*WORK ITEM*.
Give every line below again, exactly as it appears.

*DATA SUPPLIED*.
....

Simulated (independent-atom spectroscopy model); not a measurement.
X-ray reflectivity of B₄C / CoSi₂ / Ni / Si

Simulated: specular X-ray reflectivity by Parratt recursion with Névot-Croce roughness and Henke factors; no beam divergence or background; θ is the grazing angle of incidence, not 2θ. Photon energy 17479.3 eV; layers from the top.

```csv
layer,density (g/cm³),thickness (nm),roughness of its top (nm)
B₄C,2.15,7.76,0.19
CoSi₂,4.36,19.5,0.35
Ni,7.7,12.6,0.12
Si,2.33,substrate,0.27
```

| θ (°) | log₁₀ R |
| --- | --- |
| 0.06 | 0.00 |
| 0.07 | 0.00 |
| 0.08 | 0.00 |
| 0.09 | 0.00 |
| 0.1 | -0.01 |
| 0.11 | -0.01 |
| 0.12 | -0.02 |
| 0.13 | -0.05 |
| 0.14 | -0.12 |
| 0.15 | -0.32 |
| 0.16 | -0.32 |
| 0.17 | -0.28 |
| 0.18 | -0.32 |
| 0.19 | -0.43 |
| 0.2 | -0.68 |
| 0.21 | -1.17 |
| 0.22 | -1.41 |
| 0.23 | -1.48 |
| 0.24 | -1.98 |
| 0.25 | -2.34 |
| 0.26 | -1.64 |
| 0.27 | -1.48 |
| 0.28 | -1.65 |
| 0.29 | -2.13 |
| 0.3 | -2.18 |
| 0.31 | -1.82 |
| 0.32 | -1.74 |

....

*RESPONSE*.
Simulated (independent-atom spectroscopy model); not a measurement.
X-ray reflectivity of B₄C / CoSi₂ / Ni / Si

Simulated: specular X-ray reflectivity by Parratt recursion with Névot-Croce roughness and Henke factors; no beam divergence or background; θ is the grazing angle of incidence, not 2θ. Photon energy 17479.3 eV; layers from the top.

```csv
layer,density (g/cm³),thickness (nm),roughness of its top (nm)
B₄C,2.15,7.76,0.19
CoSi₂,4.36,19.5,0.35
Ni,7.7,12.6,0.12
Si,2.33,substrate,0.27
```

| θ (°) | log₁₀ R |
| --- | --- |
| 0.06 | 0.00 |
| 0.07 | 0.00 |
| 0.08 | 0.00 |
| 0.09 | 0.00 |
| 0.1 | -0.01 |
| 0.11 | -0.01 |
| 0.12 | -0.02 |
| 0.13 | -0.05 |
| 0.14 | -0.12 |
| 0.15 | -0.32 |
| 0.16 | -0.32 |
| 0.17 | -0.28 |
| 0.18 | -0.32 |
| 0.19 | -0.43 |
| 0.2 | -0.68 |
| 0.21 | -1.17 |
| 0.22 | -1.41 |
| 0.23 | -1.48 |
| 0.24 | -1.98 |
| 0.25 | -2.34 |
| 0.26 | -1.64 |
| 0.27 | -1.48 |
| 0.28 | -1.65 |
| 0.29 | -2.13 |
| 0.3 | -2.18 |
| 0.31 | -1.82 |
| 0.32 | -1.74 |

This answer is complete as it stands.